- **Given records**:
□ □ □ □ □
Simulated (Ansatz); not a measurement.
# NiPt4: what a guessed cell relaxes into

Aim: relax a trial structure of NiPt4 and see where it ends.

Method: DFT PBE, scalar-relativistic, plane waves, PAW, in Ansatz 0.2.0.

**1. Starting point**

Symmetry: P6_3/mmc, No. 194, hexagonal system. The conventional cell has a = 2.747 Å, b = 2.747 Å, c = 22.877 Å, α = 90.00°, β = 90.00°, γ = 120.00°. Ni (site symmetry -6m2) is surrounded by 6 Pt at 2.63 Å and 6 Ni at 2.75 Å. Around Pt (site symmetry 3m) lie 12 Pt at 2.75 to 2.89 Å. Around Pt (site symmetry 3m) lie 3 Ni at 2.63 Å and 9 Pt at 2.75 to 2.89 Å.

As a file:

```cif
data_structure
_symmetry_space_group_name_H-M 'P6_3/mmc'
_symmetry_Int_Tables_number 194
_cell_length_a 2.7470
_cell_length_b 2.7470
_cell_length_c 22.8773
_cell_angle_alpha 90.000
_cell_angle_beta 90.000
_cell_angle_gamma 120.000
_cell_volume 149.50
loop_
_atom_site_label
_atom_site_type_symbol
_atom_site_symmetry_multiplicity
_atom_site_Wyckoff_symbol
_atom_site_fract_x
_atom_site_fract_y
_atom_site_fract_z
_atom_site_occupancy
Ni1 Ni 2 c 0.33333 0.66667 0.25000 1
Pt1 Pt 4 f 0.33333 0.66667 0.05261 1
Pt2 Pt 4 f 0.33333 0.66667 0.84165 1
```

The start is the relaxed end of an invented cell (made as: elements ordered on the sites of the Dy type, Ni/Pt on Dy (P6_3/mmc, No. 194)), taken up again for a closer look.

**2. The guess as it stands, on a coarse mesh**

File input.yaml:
□ □ □ □ □

- **Work instruction**: Copy the records above exactly, please, but only from the first line through the line containing "a coarse mesh**".

- **Worked solution**:
Simulated (Ansatz); not a measurement.
# NiPt4: what a guessed cell relaxes into

Aim: relax a trial structure of NiPt4 and see where it ends.

Method: DFT PBE, scalar-relativistic, plane waves, PAW, in Ansatz 0.2.0.

**1. Starting point**

Symmetry: P6_3/mmc, No. 194, hexagonal system. The conventional cell has a = 2.747 Å, b = 2.747 Å, c = 22.877 Å, α = 90.00°, β = 90.00°, γ = 120.00°. Ni (site symmetry -6m2) is surrounded by 6 Pt at 2.63 Å and 6 Ni at 2.75 Å. Around Pt (site symmetry 3m) lie 12 Pt at 2.75 to 2.89 Å. Around Pt (site symmetry 3m) lie 3 Ni at 2.63 Å and 9 Pt at 2.75 to 2.89 Å.

As a file:

```cif
data_structure
_symmetry_space_group_name_H-M 'P6_3/mmc'
_symmetry_Int_Tables_number 194
_cell_length_a 2.7470
_cell_length_b 2.7470
_cell_length_c 22.8773
_cell_angle_alpha 90.000
_cell_angle_beta 90.000
_cell_angle_gamma 120.000
_cell_volume 149.50
loop_
_atom_site_label
_atom_site_type_symbol
_atom_site_symmetry_multiplicity
_atom_site_Wyckoff_symbol
_atom_site_fract_x
_atom_site_fract_y
_atom_site_fract_z
_atom_site_occupancy
Ni1 Ni 2 c 0.33333 0.66667 0.25000 1
Pt1 Pt 4 f 0.33333 0.66667 0.05261 1
Pt2 Pt 4 f 0.33333 0.66667 0.84165 1
```

The start is the relaxed end of an invented cell (made as: elements ordered on the sites of the Dy type, Ni/Pt on Dy (P6_3/mmc, No. 194)), taken up again for a closer look.

**2. The guess as it stands, on a coarse mesh**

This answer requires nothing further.